WORK REQUEST:
Set down exactly the lines of the listing below, please, beginning with the first and ending with the line that holds "Which curve belongs".

*** RECORDED DATA

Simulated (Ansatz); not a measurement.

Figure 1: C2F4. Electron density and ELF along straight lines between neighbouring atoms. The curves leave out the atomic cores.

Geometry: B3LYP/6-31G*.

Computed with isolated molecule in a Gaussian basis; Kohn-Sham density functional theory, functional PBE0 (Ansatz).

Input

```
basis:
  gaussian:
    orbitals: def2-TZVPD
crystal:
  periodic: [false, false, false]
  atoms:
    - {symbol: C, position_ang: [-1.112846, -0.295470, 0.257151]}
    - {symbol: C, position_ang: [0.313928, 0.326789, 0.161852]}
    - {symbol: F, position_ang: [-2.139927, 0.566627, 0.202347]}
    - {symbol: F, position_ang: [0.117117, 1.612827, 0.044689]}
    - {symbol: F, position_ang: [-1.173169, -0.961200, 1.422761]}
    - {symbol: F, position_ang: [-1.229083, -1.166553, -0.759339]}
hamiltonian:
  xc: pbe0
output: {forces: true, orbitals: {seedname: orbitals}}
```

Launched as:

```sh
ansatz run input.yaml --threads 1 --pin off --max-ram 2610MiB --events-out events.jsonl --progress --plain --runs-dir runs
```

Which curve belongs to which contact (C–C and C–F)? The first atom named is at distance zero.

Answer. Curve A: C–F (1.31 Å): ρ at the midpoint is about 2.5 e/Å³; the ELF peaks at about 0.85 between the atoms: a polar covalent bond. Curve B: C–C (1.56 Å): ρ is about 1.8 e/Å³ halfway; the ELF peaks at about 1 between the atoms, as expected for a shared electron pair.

******

SOLUTION:
Simulated (Ansatz); not a measurement.

Figure 1: C2F4. Electron density and ELF along straight lines between neighbouring atoms. The curves leave out the atomic cores.

Geometry: B3LYP/6-31G*.

Computed with isolated molecule in a Gaussian basis; Kohn-Sham density functional theory, functional PBE0 (Ansatz).

Input

```
basis:
  gaussian:
    orbitals: def2-TZVPD
crystal:
  periodic: [false, false, false]
  atoms:
    - {symbol: C, position_ang: [-1.112846, -0.295470, 0.257151]}
    - {symbol: C, position_ang: [0.313928, 0.326789, 0.161852]}
    - {symbol: F, position_ang: [-2.139927, 0.566627, 0.202347]}
    - {symbol: F, position_ang: [0.117117, 1.612827, 0.044689]}
    - {symbol: F, position_ang: [-1.173169, -0.961200, 1.422761]}
    - {symbol: F, position_ang: [-1.229083, -1.166553, -0.759339]}
hamiltonian:
  xc: pbe0
output: {forces: true, orbitals: {seedname: orbitals}}
```

Launched as:

```sh
ansatz run input.yaml --threads 1 --pin off --max-ram 2610MiB --events-out events.jsonl --progress --plain --runs-dir runs
```

Which curve belongs to which contact (C–C and C–F)? The first atom named is at distance zero.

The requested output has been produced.